※

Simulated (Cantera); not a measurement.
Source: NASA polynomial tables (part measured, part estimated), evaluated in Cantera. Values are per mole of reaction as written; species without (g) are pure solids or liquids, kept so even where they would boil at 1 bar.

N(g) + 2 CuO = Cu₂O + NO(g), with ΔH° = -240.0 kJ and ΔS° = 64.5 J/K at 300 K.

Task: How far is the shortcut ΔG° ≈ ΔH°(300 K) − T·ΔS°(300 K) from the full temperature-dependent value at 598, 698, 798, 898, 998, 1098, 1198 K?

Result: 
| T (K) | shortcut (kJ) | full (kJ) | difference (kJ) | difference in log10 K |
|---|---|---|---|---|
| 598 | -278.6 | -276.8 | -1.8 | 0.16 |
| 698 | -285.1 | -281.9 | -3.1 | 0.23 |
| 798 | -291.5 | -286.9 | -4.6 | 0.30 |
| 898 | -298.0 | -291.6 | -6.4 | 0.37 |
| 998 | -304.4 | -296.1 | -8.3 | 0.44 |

※

* [ACTIVITY]: Retype, exactly and in full, the lines above from the one containing "Source: NASA polynomial" through the one containing "N(g) + 2 CuO".

* [TASK ANSWER]:
Source: NASA polynomial tables (part measured, part estimated), evaluated in Cantera. Values are per mole of reaction as written; species without (g) are pure solids or liquids, kept so even where they would boil at 1 bar.

N(g) + 2 CuO = Cu₂O + NO(g), with ΔH° = -240.0 kJ and ΔS° = 64.5 J/K at 300 K.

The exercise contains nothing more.